**Work item:** Repeat the entire listing below exactly.

**Provided material:**
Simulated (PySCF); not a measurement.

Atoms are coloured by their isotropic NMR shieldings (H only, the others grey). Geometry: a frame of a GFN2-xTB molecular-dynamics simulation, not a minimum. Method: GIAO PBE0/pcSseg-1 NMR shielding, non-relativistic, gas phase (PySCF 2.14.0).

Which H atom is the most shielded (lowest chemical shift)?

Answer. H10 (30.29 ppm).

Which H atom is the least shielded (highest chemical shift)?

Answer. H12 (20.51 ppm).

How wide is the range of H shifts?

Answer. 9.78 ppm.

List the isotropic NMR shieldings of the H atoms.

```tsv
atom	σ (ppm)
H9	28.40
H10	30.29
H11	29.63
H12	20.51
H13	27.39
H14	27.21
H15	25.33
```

**Problem solution:**
Simulated (PySCF); not a measurement.

Atoms are coloured by their isotropic NMR shieldings (H only, the others grey). Geometry: a frame of a GFN2-xTB molecular-dynamics simulation, not a minimum. Method: GIAO PBE0/pcSseg-1 NMR shielding, non-relativistic, gas phase (PySCF 2.14.0).

Which H atom is the most shielded (lowest chemical shift)?

Answer. H10 (30.29 ppm).

Which H atom is the least shielded (highest chemical shift)?

Answer. H12 (20.51 ppm).

How wide is the range of H shifts?

Answer. 9.78 ppm.

List the isotropic NMR shieldings of the H atoms.

```tsv
atom	σ (ppm)
H9	28.40
H10	30.29
H11	29.63
H12	20.51
H13	27.39
H14	27.21
H15	25.33
```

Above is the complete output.